_Assigned task:_ From the first line of the records down to the one that holds "How much more", transcribe each line exactly and add nothing.

****
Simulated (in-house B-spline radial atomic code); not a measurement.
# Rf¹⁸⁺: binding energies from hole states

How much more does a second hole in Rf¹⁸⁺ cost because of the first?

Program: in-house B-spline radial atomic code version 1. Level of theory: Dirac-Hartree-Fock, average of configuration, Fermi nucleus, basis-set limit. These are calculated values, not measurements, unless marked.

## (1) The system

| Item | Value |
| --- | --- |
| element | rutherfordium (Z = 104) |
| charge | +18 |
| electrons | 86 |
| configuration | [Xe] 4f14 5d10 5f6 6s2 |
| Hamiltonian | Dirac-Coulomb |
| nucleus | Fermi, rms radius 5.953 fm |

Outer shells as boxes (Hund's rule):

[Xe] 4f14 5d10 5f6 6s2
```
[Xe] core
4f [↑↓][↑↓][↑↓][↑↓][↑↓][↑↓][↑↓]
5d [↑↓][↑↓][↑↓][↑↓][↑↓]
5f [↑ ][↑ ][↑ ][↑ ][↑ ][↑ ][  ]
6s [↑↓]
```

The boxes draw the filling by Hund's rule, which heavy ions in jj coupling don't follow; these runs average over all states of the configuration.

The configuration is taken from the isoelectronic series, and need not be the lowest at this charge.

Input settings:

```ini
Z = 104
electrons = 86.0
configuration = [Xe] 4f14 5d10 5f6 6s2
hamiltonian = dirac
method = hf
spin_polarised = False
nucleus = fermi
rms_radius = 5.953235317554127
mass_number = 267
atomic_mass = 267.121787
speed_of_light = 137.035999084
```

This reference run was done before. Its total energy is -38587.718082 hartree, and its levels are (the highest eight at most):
****

_Solution:_
Simulated (in-house B-spline radial atomic code); not a measurement.
# Rf¹⁸⁺: binding energies from hole states

How much more does a second hole in Rf¹⁸⁺ cost because of the first?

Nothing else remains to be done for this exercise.